*BRIEF:*
Nothing past the line containing "Space group P6_3cm" belongs in the output. Copy exactly every line of the data below from the first up to and including it.

^^^^^^^^^^^^^^^^

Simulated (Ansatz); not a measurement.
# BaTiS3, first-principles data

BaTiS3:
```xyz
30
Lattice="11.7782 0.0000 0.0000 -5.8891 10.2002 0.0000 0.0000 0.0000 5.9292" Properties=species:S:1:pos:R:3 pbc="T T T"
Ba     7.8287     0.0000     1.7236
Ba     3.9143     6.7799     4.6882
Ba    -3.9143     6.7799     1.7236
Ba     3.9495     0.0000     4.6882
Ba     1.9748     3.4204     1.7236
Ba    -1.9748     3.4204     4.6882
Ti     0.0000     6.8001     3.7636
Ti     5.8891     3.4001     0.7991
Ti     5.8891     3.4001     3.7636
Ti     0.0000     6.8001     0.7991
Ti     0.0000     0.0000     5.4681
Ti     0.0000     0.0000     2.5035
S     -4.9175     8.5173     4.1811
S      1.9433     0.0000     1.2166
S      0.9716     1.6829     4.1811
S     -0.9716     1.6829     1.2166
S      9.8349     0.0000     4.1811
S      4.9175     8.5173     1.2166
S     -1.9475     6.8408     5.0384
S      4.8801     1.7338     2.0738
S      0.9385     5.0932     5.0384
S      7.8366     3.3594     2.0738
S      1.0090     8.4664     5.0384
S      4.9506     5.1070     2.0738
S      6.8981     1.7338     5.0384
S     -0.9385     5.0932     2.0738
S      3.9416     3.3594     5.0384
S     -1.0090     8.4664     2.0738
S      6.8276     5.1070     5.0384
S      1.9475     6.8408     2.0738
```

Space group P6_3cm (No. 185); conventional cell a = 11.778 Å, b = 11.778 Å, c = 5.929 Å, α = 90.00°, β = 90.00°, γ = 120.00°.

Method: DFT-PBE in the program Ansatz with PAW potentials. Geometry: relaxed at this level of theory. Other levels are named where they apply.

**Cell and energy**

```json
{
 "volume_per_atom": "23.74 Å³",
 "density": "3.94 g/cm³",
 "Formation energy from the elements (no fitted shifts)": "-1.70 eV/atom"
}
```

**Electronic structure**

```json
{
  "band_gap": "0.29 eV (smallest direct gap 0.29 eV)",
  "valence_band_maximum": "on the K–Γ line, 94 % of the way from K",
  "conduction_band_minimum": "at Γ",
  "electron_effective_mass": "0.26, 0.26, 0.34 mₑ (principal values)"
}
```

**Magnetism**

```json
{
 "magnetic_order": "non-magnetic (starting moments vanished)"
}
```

^^^^^^^^^^^^^^^^

*TASK RESPONSE:*
Simulated (Ansatz); not a measurement.
# BaTiS3, first-principles data

BaTiS3:
```xyz
30
Lattice="11.7782 0.0000 0.0000 -5.8891 10.2002 0.0000 0.0000 0.0000 5.9292" Properties=species:S:1:pos:R:3 pbc="T T T"
Ba     7.8287     0.0000     1.7236
Ba     3.9143     6.7799     4.6882
Ba    -3.9143     6.7799     1.7236
Ba     3.9495     0.0000     4.6882
Ba     1.9748     3.4204     1.7236
Ba    -1.9748     3.4204     4.6882
Ti     0.0000     6.8001     3.7636
Ti     5.8891     3.4001     0.7991
Ti     5.8891     3.4001     3.7636
Ti     0.0000     6.8001     0.7991
Ti     0.0000     0.0000     5.4681
Ti     0.0000     0.0000     2.5035
S     -4.9175     8.5173     4.1811
S      1.9433     0.0000     1.2166
S      0.9716     1.6829     4.1811
S     -0.9716     1.6829     1.2166
S      9.8349     0.0000     4.1811
S      4.9175     8.5173     1.2166
S     -1.9475     6.8408     5.0384
S      4.8801     1.7338     2.0738
S      0.9385     5.0932     5.0384
S      7.8366     3.3594     2.0738
S      1.0090     8.4664     5.0384
S      4.9506     5.1070     2.0738
S      6.8981     1.7338     5.0384
S     -0.9385     5.0932     2.0738
S      3.9416     3.3594     5.0384
S     -1.0090     8.4664     2.0738
S      6.8276     5.1070     5.0384
S      1.9475     6.8408     2.0738
```

Space group P6_3cm (No. 185); conventional cell a = 11.778 Å, b = 11.778 Å, c = 5.929 Å, α = 90.00°, β = 90.00°, γ = 120.00°.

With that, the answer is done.